-- Activity --
This exercise needs the complete data reproduced exactly.

-- Data extracts --
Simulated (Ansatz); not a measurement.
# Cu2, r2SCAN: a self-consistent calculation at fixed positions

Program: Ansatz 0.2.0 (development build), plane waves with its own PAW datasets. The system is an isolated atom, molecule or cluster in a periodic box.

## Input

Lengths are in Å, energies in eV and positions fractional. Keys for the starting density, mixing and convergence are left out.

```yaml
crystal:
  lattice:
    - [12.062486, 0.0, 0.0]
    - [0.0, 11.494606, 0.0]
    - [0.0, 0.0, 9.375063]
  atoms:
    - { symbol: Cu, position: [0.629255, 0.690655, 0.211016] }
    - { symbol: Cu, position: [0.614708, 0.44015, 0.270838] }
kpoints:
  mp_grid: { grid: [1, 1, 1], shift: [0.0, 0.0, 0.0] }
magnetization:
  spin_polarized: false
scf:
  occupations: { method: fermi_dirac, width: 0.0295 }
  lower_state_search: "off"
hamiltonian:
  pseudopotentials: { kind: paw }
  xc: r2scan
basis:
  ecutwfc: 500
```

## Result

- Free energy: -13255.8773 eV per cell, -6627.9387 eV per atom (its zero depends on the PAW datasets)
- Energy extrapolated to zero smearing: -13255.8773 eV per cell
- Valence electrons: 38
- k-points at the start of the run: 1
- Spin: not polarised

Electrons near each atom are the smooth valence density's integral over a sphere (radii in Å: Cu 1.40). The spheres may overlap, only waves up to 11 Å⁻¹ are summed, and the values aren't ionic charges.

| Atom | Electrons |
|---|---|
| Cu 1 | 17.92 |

-- Response area --
Simulated (Ansatz); not a measurement.
# Cu2, r2SCAN: a self-consistent calculation at fixed positions

Program: Ansatz 0.2.0 (development build), plane waves with its own PAW datasets. The system is an isolated atom, molecule or cluster in a periodic box.

## Input

Lengths are in Å, energies in eV and positions fractional. Keys for the starting density, mixing and convergence are left out.

```yaml
crystal:
  lattice:
    - [12.062486, 0.0, 0.0]
    - [0.0, 11.494606, 0.0]
    - [0.0, 0.0, 9.375063]
  atoms:
    - { symbol: Cu, position: [0.629255, 0.690655, 0.211016] }
    - { symbol: Cu, position: [0.614708, 0.44015, 0.270838] }
kpoints:
  mp_grid: { grid: [1, 1, 1], shift: [0.0, 0.0, 0.0] }
magnetization:
  spin_polarized: false
scf:
  occupations: { method: fermi_dirac, width: 0.0295 }
  lower_state_search: "off"
hamiltonian:
  pseudopotentials: { kind: paw }
  xc: r2scan
basis:
  ecutwfc: 500
```

## Result

- Free energy: -13255.8773 eV per cell, -6627.9387 eV per atom (its zero depends on the PAW datasets)
- Energy extrapolated to zero smearing: -13255.8773 eV per cell
- Valence electrons: 38
- k-points at the start of the run: 1
- Spin: not polarised

Electrons near each atom are the smooth valence density's integral over a sphere (radii in Å: Cu 1.40). The spheres may overlap, only waves up to 11 Å⁻¹ are summed, and the values aren't ionic charges.

| Atom | Electrons |
|---|---|
| Cu 1 | 17.92 |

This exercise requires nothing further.